**Requirement:** Extract the complete listing and output it unchanged.

**Available data:**
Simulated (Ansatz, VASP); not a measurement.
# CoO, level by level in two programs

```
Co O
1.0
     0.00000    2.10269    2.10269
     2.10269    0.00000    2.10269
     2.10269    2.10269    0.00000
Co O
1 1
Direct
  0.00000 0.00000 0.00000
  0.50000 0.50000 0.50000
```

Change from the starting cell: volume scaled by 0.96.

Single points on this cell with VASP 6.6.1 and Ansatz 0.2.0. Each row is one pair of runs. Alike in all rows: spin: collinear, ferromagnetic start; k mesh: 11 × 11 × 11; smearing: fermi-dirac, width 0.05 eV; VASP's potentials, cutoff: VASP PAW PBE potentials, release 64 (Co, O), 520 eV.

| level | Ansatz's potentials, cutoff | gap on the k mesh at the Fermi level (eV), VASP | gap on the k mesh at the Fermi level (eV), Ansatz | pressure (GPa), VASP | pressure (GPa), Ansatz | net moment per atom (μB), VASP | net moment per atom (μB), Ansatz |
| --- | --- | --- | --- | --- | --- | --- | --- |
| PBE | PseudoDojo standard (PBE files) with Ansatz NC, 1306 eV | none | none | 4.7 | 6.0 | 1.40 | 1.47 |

**Answer section:**
Simulated (Ansatz, VASP); not a measurement.
# CoO, level by level in two programs

```
Co O
1.0
     0.00000    2.10269    2.10269
     2.10269    0.00000    2.10269
     2.10269    2.10269    0.00000
Co O
1 1
Direct
  0.00000 0.00000 0.00000
  0.50000 0.50000 0.50000
```

Change from the starting cell: volume scaled by 0.96.

Single points on this cell with VASP 6.6.1 and Ansatz 0.2.0. Each row is one pair of runs. Alike in all rows: spin: collinear, ferromagnetic start; k mesh: 11 × 11 × 11; smearing: fermi-dirac, width 0.05 eV; VASP's potentials, cutoff: VASP PAW PBE potentials, release 64 (Co, O), 520 eV.

| level | Ansatz's potentials, cutoff | gap on the k mesh at the Fermi level (eV), VASP | gap on the k mesh at the Fermi level (eV), Ansatz | pressure (GPa), VASP | pressure (GPa), Ansatz | net moment per atom (μB), VASP | net moment per atom (μB), Ansatz |
| --- | --- | --- | --- | --- | --- | --- | --- |
| PBE | PseudoDojo standard (PBE files) with Ansatz NC, 1306 eV | none | none | 4.7 | 6.0 | 1.40 | 1.47 |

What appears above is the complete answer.